**Action item:** Transcribe every line of the listing below without any deviation.

**Material provided:**
-- -- --

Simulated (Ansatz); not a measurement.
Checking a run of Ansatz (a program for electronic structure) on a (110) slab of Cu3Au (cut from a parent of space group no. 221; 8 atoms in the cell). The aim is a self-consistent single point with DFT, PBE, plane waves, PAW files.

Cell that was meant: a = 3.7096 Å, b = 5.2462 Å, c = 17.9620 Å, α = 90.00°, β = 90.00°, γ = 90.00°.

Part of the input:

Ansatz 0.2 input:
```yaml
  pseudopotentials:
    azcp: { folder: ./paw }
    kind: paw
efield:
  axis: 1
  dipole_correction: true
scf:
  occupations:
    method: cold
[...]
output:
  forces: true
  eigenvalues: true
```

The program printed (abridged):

-- -- --

**Exercise result:**
Simulated (Ansatz); not a measurement.
Checking a run of Ansatz (a program for electronic structure) on a (110) slab of Cu3Au (cut from a parent of space group no. 221; 8 atoms in the cell). The aim is a self-consistent single point with DFT, PBE, plane waves, PAW files.

Cell that was meant: a = 3.7096 Å, b = 5.2462 Å, c = 17.9620 Å, α = 90.00°, β = 90.00°, γ = 90.00°.

Part of the input:

Ansatz 0.2 input:
```yaml
  pseudopotentials:
    azcp: { folder: ./paw }
    kind: paw
efield:
  axis: 1
  dipole_correction: true
scf:
  occupations:
    method: cold
[...]
output:
  forces: true
  eigenvalues: true
```

The program printed (abridged):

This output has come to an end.